Assignment:
Each entry is to be output precisely as it appears.

Stored data:
=== Begin Enclosure ===

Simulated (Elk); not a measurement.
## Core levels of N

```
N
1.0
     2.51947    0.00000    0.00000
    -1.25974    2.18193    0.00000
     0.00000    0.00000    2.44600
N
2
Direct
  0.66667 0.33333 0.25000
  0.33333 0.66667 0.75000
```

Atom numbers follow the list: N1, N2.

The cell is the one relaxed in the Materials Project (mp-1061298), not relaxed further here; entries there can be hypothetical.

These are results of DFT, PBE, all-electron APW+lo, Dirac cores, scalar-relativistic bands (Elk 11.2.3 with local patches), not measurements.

=== End Enclosure ===

Written reply:
Simulated (Elk); not a measurement.
## Core levels of N

```
N
1.0
     2.51947    0.00000    0.00000
    -1.25974    2.18193    0.00000
     0.00000    0.00000    2.44600
N
2
Direct
  0.66667 0.33333 0.25000
  0.33333 0.66667 0.75000
```

Atom numbers follow the list: N1, N2.

The cell is the one relaxed in the Materials Project (mp-1061298), not relaxed further here; entries there can be hypothetical.

These are results of DFT, PBE, all-electron APW+lo, Dirac cores, scalar-relativistic bands (Elk 11.2.3 with local patches), not measurements.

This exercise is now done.